▶ _WORK TASK_
Please reproduce all of the lines below, word for word and in full.

====== DATA EXTRACTS
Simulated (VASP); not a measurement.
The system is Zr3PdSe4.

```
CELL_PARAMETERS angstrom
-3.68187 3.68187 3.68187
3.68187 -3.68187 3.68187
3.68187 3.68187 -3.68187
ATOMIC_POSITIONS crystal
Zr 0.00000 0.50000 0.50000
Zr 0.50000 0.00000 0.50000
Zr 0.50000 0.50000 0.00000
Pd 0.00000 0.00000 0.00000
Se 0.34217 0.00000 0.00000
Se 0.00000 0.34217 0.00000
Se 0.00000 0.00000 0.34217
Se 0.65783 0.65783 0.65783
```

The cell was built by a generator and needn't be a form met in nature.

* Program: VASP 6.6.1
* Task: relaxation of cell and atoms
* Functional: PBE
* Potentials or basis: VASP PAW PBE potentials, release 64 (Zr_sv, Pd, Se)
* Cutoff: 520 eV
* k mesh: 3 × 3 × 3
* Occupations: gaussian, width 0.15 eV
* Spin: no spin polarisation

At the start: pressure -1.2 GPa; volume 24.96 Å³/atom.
============

▶ _ANSWER BOX_
Simulated (VASP); not a measurement.
The system is Zr3PdSe4.

```
CELL_PARAMETERS angstrom
-3.68187 3.68187 3.68187
3.68187 -3.68187 3.68187
3.68187 3.68187 -3.68187
ATOMIC_POSITIONS crystal
Zr 0.00000 0.50000 0.50000
Zr 0.50000 0.00000 0.50000
Zr 0.50000 0.50000 0.00000
Pd 0.00000 0.00000 0.00000
Se 0.34217 0.00000 0.00000
Se 0.00000 0.34217 0.00000
Se 0.00000 0.00000 0.34217
Se 0.65783 0.65783 0.65783
```

The cell was built by a generator and needn't be a form met in nature.

* Program: VASP 6.6.1
* Task: relaxation of cell and atoms
* Functional: PBE
* Potentials or basis: VASP PAW PBE potentials, release 64 (Zr_sv, Pd, Se)
* Cutoff: 520 eV
* k mesh: 3 × 3 × 3
* Occupations: gaussian, width 0.15 eV
* Spin: no spin polarisation

At the start: pressure -1.2 GPa; volume 24.96 Å³/atom.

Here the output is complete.